Retype the material exactly, ending with the line containing "is seen foreshortened.".

• • • •

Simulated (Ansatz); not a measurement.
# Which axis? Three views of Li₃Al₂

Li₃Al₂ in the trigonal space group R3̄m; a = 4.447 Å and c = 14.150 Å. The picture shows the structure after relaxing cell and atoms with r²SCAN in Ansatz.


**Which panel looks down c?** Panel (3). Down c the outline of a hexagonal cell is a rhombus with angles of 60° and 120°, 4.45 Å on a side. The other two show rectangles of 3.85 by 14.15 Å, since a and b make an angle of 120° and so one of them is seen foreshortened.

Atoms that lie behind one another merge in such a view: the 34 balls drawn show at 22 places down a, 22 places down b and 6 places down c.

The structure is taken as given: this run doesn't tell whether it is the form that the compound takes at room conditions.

• • • •

Your response:
Simulated (Ansatz); not a measurement.
# Which axis? Three views of Li₃Al₂

Li₃Al₂ in the trigonal space group R3̄m; a = 4.447 Å and c = 14.150 Å. The picture shows the structure after relaxing cell and atoms with r²SCAN in Ansatz.


**Which panel looks down c?** Panel (3). Down c the outline of a hexagonal cell is a rhombus with angles of 60° and 120°, 4.45 Å on a side. The other two show rectangles of 3.85 by 14.15 Å, since a and b make an angle of 120° and so one of them is seen foreshortened.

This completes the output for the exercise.